* ACTION ITEM: From the first line of the records down to the one that holds "### Describe the change and its energy.", transcribe each line exactly and add nothing.

* DATA UNDER STUDY:
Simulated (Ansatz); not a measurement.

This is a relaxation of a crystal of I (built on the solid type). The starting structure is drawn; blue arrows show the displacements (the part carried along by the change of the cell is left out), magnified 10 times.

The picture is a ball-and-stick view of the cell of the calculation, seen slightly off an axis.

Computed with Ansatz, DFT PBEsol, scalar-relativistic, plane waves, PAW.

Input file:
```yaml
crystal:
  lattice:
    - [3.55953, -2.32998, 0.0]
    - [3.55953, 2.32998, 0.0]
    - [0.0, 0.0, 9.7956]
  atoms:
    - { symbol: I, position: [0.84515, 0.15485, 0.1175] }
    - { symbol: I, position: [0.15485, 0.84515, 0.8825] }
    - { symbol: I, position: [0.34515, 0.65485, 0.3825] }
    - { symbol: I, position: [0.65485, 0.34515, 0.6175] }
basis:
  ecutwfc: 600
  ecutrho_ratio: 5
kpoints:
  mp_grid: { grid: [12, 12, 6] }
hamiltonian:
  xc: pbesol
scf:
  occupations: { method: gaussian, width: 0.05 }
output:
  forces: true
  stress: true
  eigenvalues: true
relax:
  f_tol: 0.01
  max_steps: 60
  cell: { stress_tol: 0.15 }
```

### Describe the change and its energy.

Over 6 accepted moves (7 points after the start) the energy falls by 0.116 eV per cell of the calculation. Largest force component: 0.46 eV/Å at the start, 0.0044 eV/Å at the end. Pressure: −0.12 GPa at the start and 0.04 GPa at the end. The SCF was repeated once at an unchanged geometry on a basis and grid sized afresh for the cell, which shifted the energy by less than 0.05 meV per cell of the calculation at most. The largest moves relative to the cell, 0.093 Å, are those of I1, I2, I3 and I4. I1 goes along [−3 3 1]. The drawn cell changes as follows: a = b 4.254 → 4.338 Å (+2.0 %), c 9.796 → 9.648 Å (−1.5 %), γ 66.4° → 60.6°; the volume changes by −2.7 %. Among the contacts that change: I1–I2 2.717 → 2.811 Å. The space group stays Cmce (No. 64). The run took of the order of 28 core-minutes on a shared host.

* EXERCISE OUTPUT:
Simulated (Ansatz); not a measurement.

This is a relaxation of a crystal of I (built on the solid type). The starting structure is drawn; blue arrows show the displacements (the part carried along by the change of the cell is left out), magnified 10 times.

The picture is a ball-and-stick view of the cell of the calculation, seen slightly off an axis.

Computed with Ansatz, DFT PBEsol, scalar-relativistic, plane waves, PAW.

Input file:
```yaml
crystal:
  lattice:
    - [3.55953, -2.32998, 0.0]
    - [3.55953, 2.32998, 0.0]
    - [0.0, 0.0, 9.7956]
  atoms:
    - { symbol: I, position: [0.84515, 0.15485, 0.1175] }
    - { symbol: I, position: [0.15485, 0.84515, 0.8825] }
    - { symbol: I, position: [0.34515, 0.65485, 0.3825] }
    - { symbol: I, position: [0.65485, 0.34515, 0.6175] }
basis:
  ecutwfc: 600
  ecutrho_ratio: 5
kpoints:
  mp_grid: { grid: [12, 12, 6] }
hamiltonian:
  xc: pbesol
scf:
  occupations: { method: gaussian, width: 0.05 }
output:
  forces: true
  stress: true
  eigenvalues: true
relax:
  f_tol: 0.01
  max_steps: 60
  cell: { stress_tol: 0.15 }
```

### Describe the change and its energy.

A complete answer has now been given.